» ASSIGNMENT
The records should be restated exactly from their first line through the line with "Problem. Which electronic" in it.

» RECORD EXCERPTS
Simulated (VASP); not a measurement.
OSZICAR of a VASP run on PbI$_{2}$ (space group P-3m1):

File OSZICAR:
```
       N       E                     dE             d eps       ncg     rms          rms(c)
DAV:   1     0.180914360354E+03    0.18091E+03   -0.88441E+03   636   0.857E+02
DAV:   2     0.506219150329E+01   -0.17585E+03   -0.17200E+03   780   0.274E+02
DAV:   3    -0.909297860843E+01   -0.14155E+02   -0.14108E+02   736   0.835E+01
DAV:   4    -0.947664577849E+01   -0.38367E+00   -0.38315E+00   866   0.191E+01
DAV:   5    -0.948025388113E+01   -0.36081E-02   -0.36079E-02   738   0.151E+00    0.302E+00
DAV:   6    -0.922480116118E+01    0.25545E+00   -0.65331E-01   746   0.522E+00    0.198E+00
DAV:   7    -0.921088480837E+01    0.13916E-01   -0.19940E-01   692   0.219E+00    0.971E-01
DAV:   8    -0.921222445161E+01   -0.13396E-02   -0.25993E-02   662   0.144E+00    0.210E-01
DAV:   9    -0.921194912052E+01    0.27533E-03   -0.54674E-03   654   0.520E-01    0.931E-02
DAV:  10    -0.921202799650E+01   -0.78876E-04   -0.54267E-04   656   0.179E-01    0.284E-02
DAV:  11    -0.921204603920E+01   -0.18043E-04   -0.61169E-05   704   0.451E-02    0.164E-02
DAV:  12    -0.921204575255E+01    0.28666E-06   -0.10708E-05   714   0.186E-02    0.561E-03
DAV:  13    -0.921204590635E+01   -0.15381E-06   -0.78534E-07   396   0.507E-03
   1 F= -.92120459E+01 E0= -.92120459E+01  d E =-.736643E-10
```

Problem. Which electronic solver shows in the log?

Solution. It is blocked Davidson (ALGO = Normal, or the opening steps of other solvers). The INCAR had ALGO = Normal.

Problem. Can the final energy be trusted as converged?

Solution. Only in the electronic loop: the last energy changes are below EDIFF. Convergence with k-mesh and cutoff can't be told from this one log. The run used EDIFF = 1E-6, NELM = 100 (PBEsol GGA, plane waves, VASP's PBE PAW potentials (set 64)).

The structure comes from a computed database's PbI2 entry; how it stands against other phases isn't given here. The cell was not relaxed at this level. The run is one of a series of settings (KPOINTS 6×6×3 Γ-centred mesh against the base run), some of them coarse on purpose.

» WORKED SOLUTION
Simulated (VASP); not a measurement.
OSZICAR of a VASP run on PbI$_{2}$ (space group P-3m1):

File OSZICAR:
```
       N       E                     dE             d eps       ncg     rms          rms(c)
DAV:   1     0.180914360354E+03    0.18091E+03   -0.88441E+03   636   0.857E+02
DAV:   2     0.506219150329E+01   -0.17585E+03   -0.17200E+03   780   0.274E+02
DAV:   3    -0.909297860843E+01   -0.14155E+02   -0.14108E+02   736   0.835E+01
DAV:   4    -0.947664577849E+01   -0.38367E+00   -0.38315E+00   866   0.191E+01
DAV:   5    -0.948025388113E+01   -0.36081E-02   -0.36079E-02   738   0.151E+00    0.302E+00
DAV:   6    -0.922480116118E+01    0.25545E+00   -0.65331E-01   746   0.522E+00    0.198E+00
DAV:   7    -0.921088480837E+01    0.13916E-01   -0.19940E-01   692   0.219E+00    0.971E-01
DAV:   8    -0.921222445161E+01   -0.13396E-02   -0.25993E-02   662   0.144E+00    0.210E-01
DAV:   9    -0.921194912052E+01    0.27533E-03   -0.54674E-03   654   0.520E-01    0.931E-02
DAV:  10    -0.921202799650E+01   -0.78876E-04   -0.54267E-04   656   0.179E-01    0.284E-02
DAV:  11    -0.921204603920E+01   -0.18043E-04   -0.61169E-05   704   0.451E-02    0.164E-02
DAV:  12    -0.921204575255E+01    0.28666E-06   -0.10708E-05   714   0.186E-02    0.561E-03
DAV:  13    -0.921204590635E+01   -0.15381E-06   -0.78534E-07   396   0.507E-03
   1 F= -.92120459E+01 E0= -.92120459E+01  d E =-.736643E-10
```

Problem. Which electronic solver shows in the log?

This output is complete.